*Source information:*
------------------------------------------------

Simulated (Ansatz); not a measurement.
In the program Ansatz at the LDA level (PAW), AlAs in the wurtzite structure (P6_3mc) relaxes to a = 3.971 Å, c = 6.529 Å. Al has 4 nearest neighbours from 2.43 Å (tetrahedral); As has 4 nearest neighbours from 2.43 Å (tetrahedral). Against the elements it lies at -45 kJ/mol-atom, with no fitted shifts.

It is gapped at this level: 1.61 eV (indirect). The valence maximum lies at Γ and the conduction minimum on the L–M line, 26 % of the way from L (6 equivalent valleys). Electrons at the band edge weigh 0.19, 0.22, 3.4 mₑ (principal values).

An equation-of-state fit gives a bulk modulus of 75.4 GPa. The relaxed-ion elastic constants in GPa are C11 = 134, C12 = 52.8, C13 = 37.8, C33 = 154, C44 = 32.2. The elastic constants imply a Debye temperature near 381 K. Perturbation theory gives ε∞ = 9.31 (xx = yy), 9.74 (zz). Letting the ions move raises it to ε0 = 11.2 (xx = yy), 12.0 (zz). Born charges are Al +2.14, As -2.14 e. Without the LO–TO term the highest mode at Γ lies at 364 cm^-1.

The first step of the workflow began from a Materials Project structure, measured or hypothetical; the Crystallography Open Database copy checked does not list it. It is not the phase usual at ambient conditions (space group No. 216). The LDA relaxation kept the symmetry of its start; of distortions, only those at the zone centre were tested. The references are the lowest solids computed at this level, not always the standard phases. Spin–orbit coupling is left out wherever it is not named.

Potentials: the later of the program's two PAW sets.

------------------------------------------------

*Required action:* Look above for the line containing "An equation-of-state fit". Output from there through the line containing "The first step", exactly and inclusively.

*Written solution:*
An equation-of-state fit gives a bulk modulus of 75.4 GPa. The relaxed-ion elastic constants in GPa are C11 = 134, C12 = 52.8, C13 = 37.8, C33 = 154, C44 = 32.2. The elastic constants imply a Debye temperature near 381 K. Perturbation theory gives ε∞ = 9.31 (xx = yy), 9.74 (zz). Letting the ions move raises it to ε0 = 11.2 (xx = yy), 12.0 (zz). Born charges are Al +2.14, As -2.14 e. Without the LO–TO term the highest mode at Γ lies at 364 cm^-1.

The first step of the workflow began from a Materials Project structure, measured or hypothetical; the Crystallography Open Database copy checked does not list it. It is not the phase usual at ambient conditions (space group No. 216). The LDA relaxation kept the symmetry of its start; of distortions, only those at the zone centre were tested. The references are the lowest solids computed at this level, not always the standard phases. Spin–orbit coupling is left out wherever it is not named.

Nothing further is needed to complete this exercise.